Requirement - Word for word, restate every line of the material.

*** Begin section ***
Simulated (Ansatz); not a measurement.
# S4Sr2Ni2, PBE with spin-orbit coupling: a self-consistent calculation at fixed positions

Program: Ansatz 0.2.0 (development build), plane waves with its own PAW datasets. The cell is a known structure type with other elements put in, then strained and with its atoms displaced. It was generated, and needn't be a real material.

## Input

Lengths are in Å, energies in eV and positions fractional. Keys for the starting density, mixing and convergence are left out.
*** End section ***

Exercise solution -
Simulated (Ansatz); not a measurement.
# S4Sr2Ni2, PBE with spin-orbit coupling: a self-consistent calculation at fixed positions

Program: Ansatz 0.2.0 (development build), plane waves with its own PAW datasets. The cell is a known structure type with other elements put in, then strained and with its atoms displaced. It was generated, and needn't be a real material.

## Input

Lengths are in Å, energies in eV and positions fractional. Keys for the starting density, mixing and convergence are left out.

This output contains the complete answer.